Take the entries below and print only the lines from the one with "Starting geometry of" through the one with "the atoms go?", exactly as they stand, both ends included.

<<<<

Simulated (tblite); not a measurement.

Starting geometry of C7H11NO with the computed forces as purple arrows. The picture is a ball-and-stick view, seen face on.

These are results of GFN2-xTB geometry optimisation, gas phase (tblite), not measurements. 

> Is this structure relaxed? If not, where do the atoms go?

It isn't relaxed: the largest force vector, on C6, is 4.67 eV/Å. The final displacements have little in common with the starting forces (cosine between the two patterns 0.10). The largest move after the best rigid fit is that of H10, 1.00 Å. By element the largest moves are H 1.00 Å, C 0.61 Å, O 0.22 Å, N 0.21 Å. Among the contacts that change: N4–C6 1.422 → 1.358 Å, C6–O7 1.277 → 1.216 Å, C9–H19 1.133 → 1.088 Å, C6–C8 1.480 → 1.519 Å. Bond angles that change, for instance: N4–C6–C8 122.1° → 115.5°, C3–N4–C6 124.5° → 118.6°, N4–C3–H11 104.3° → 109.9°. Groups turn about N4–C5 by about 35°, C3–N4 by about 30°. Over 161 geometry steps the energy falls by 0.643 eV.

>>>>

→ **Expected answer**:
Starting geometry of C7H11NO with the computed forces as purple arrows. The picture is a ball-and-stick view, seen face on.

These are results of GFN2-xTB geometry optimisation, gas phase (tblite), not measurements. 

> Is this structure relaxed? If not, where do the atoms go?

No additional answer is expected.